--- Work instruction ---
Print nothing but the lines below starting at the line that holds "-3.29 | -13.0 |" and ending at the line that holds "-2.09 | 0.13 |", including both, each exactly as written.

--- Records provided ---
++++++++++++++++++++

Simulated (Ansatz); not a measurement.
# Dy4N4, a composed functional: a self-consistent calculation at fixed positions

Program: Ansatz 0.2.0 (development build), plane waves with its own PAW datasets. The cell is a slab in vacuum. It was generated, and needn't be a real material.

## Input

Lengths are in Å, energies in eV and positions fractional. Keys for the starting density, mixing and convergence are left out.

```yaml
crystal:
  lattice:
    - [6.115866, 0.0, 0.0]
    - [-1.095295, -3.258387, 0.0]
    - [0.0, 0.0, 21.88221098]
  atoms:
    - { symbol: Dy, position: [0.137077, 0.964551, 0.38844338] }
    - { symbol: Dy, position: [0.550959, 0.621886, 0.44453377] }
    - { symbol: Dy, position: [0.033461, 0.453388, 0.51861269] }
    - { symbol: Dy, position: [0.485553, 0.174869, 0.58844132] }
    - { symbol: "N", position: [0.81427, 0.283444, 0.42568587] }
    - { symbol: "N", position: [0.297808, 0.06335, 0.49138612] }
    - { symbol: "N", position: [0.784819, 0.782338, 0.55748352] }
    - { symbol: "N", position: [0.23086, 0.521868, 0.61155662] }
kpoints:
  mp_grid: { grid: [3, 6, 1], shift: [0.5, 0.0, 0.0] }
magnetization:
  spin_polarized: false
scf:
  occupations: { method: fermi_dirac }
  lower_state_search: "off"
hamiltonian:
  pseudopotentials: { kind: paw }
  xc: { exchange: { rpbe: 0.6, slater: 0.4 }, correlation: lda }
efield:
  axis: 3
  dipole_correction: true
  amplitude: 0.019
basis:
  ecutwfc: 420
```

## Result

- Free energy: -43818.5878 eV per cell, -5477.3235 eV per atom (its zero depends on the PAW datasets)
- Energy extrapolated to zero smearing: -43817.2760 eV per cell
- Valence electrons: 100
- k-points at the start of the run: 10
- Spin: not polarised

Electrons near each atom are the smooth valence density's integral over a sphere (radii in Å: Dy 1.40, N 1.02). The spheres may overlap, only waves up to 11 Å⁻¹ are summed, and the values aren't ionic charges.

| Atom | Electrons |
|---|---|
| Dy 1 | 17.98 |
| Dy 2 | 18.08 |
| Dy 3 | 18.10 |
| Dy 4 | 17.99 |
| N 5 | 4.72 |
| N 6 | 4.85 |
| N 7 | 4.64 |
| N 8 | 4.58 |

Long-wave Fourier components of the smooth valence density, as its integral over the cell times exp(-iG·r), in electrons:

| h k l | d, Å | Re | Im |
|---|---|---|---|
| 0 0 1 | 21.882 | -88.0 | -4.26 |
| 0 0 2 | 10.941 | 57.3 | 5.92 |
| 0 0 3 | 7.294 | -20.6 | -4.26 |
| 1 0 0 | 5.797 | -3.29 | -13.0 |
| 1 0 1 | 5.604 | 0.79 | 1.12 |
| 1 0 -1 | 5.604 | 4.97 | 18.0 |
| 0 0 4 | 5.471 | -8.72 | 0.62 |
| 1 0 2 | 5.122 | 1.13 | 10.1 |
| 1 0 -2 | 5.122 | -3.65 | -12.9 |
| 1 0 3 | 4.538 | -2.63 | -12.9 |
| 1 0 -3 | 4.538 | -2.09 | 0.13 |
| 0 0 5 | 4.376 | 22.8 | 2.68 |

++++++++++++++++++++

--- Task output ---
| 1 0 0 | 5.797 | -3.29 | -13.0 |
| 1 0 1 | 5.604 | 0.79 | 1.12 |
| 1 0 -1 | 5.604 | 4.97 | 18.0 |
| 0 0 4 | 5.471 | -8.72 | 0.62 |
| 1 0 2 | 5.122 | 1.13 | 10.1 |
| 1 0 -2 | 5.122 | -3.65 | -12.9 |
| 1 0 3 | 4.538 | -2.63 | -12.9 |
| 1 0 -3 | 4.538 | -2.09 | 0.13 |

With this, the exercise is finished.